> **DATA EXTRACTS**
---*---

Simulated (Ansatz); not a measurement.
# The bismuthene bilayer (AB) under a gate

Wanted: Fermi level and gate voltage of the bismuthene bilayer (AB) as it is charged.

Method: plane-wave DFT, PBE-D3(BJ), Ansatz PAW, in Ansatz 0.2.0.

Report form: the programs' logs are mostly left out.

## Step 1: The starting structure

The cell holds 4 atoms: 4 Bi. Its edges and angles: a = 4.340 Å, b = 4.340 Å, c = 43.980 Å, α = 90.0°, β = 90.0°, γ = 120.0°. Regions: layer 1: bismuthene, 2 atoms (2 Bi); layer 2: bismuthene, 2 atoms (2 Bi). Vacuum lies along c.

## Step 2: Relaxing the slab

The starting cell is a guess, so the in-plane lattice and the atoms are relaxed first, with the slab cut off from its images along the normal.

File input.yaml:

---*---

> **WORK REQUEST**
Quote the records above exactly, from the first line through the line containing "The starting cell", and nothing more.

> **SOLUTION**
Simulated (Ansatz); not a measurement.
# The bismuthene bilayer (AB) under a gate

Wanted: Fermi level and gate voltage of the bismuthene bilayer (AB) as it is charged.

Method: plane-wave DFT, PBE-D3(BJ), Ansatz PAW, in Ansatz 0.2.0.

Report form: the programs' logs are mostly left out.

## Step 1: The starting structure

The cell holds 4 atoms: 4 Bi. Its edges and angles: a = 4.340 Å, b = 4.340 Å, c = 43.980 Å, α = 90.0°, β = 90.0°, γ = 120.0°. Regions: layer 1: bismuthene, 2 atoms (2 Bi); layer 2: bismuthene, 2 atoms (2 Bi). Vacuum lies along c.

## Step 2: Relaxing the slab

The starting cell is a guess, so the in-plane lattice and the atoms are relaxed first, with the slab cut off from its images along the normal.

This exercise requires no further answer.